— WORK TASK —
Set down every record below exactly as it stands.

— INFORMATION —
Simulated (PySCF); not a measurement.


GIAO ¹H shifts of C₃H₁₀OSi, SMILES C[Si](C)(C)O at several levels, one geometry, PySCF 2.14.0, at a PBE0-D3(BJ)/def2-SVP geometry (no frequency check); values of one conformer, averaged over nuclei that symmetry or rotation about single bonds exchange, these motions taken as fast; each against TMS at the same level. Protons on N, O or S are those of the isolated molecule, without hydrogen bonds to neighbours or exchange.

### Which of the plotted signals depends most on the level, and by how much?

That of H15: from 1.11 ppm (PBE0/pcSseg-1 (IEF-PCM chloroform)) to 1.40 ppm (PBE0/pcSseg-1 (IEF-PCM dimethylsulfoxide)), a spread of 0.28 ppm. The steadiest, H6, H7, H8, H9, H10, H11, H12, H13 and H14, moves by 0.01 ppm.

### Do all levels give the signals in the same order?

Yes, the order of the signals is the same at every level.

— TASK RESPONSE —
Simulated (PySCF); not a measurement.


GIAO ¹H shifts of C₃H₁₀OSi, SMILES C[Si](C)(C)O at several levels, one geometry, PySCF 2.14.0, at a PBE0-D3(BJ)/def2-SVP geometry (no frequency check); values of one conformer, averaged over nuclei that symmetry or rotation about single bonds exchange, these motions taken as fast; each against TMS at the same level. Protons on N, O or S are those of the isolated molecule, without hydrogen bonds to neighbours or exchange.

### Which of the plotted signals depends most on the level, and by how much?

That of H15: from 1.11 ppm (PBE0/pcSseg-1 (IEF-PCM chloroform)) to 1.40 ppm (PBE0/pcSseg-1 (IEF-PCM dimethylsulfoxide)), a spread of 0.28 ppm. The steadiest, H6, H7, H8, H9, H10, H11, H12, H13 and H14, moves by 0.01 ppm.

### Do all levels give the signals in the same order?

Yes, the order of the signals is the same at every level.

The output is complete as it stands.